The response must consist of all the records, retyped exactly.

── Supplied information

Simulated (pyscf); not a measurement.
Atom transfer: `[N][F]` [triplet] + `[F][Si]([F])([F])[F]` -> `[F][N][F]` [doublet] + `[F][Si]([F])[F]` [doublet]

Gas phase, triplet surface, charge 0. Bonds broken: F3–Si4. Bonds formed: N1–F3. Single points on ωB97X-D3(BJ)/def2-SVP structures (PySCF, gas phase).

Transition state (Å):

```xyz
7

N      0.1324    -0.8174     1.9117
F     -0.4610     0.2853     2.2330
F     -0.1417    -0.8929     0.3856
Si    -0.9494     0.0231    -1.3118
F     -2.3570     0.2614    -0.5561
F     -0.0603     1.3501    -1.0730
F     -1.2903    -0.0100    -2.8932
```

────

Result —
Simulated (pyscf); not a measurement.
Atom transfer: `[N][F]` [triplet] + `[F][Si]([F])([F])[F]` -> `[F][N][F]` [doublet] + `[F][Si]([F])[F]` [doublet]

Gas phase, triplet surface, charge 0. Bonds broken: F3–Si4. Bonds formed: N1–F3. Single points on ωB97X-D3(BJ)/def2-SVP structures (PySCF, gas phase).

Transition state (Å):

```xyz
7

N      0.1324    -0.8174     1.9117
F     -0.4610     0.2853     2.2330
F     -0.1417    -0.8929     0.3856
Si    -0.9494     0.0231    -1.3118
F     -2.3570     0.2614    -0.5561
F     -0.0603     1.3501    -1.0730
F     -1.2903    -0.0100    -2.8932
```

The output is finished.